▶ **WORK REQUEST**: Going from the top of the data below, give again each line through the one containing "A: C, pressure", both ends kept.

»»

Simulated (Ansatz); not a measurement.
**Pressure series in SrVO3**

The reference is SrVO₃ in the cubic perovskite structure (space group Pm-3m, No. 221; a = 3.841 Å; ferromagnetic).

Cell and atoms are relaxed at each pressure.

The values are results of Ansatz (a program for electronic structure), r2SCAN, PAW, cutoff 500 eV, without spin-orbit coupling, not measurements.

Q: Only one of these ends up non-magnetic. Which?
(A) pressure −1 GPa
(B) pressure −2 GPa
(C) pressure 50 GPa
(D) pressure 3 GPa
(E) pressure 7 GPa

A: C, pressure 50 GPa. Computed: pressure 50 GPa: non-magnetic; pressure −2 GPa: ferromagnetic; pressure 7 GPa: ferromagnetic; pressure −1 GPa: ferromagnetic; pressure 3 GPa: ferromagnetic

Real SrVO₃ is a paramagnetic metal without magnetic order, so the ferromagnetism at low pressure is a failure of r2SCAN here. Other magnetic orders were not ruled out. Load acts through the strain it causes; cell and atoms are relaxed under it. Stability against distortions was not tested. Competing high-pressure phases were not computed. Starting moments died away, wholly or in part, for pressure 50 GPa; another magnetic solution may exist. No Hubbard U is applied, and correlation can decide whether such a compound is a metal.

««

▶ **TASK OUTPUT**:
Simulated (Ansatz); not a measurement.
**Pressure series in SrVO3**

The reference is SrVO₃ in the cubic perovskite structure (space group Pm-3m, No. 221; a = 3.841 Å; ferromagnetic).

Cell and atoms are relaxed at each pressure.

The values are results of Ansatz (a program for electronic structure), r2SCAN, PAW, cutoff 500 eV, without spin-orbit coupling, not measurements.

Q: Only one of these ends up non-magnetic. Which?
(A) pressure −1 GPa
(B) pressure −2 GPa
(C) pressure 50 GPa
(D) pressure 3 GPa
(E) pressure 7 GPa

A: C, pressure 50 GPa. Computed: pressure 50 GPa: non-magnetic; pressure −2 GPa: ferromagnetic; pressure 7 GPa: ferromagnetic; pressure −1 GPa: ferromagnetic; pressure 3 GPa: ferromagnetic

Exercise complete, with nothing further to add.